(MATERIAL SUPPLIED)
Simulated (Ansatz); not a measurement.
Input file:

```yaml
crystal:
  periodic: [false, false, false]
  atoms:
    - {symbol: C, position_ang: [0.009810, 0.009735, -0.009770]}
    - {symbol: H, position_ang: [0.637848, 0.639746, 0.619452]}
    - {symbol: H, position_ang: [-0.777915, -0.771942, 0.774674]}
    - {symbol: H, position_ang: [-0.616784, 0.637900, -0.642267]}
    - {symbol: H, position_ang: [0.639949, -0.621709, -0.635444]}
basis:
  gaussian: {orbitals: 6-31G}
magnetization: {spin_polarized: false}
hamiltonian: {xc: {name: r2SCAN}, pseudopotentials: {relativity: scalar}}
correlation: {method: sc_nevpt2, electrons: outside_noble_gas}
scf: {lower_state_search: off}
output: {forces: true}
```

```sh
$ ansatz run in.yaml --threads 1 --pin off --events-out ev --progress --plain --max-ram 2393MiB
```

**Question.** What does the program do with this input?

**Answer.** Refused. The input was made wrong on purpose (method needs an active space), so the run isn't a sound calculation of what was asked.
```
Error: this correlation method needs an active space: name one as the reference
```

(WORK ORDER) Print out every record, character for character.

(PROBLEM SOLUTION)
Simulated (Ansatz); not a measurement.
Input file:

```yaml
crystal:
  periodic: [false, false, false]
  atoms:
    - {symbol: C, position_ang: [0.009810, 0.009735, -0.009770]}
    - {symbol: H, position_ang: [0.637848, 0.639746, 0.619452]}
    - {symbol: H, position_ang: [-0.777915, -0.771942, 0.774674]}
    - {symbol: H, position_ang: [-0.616784, 0.637900, -0.642267]}
    - {symbol: H, position_ang: [0.639949, -0.621709, -0.635444]}
basis:
  gaussian: {orbitals: 6-31G}
magnetization: {spin_polarized: false}
hamiltonian: {xc: {name: r2SCAN}, pseudopotentials: {relativity: scalar}}
correlation: {method: sc_nevpt2, electrons: outside_noble_gas}
scf: {lower_state_search: off}
output: {forces: true}
```

```sh
$ ansatz run in.yaml --threads 1 --pin off --events-out ev --progress --plain --max-ram 2393MiB
```

**Question.** What does the program do with this input?

**Answer.** Refused. The input was made wrong on purpose (method needs an active space), so the run isn't a sound calculation of what was asked.
```
Error: this correlation method needs an active space: name one as the reference
```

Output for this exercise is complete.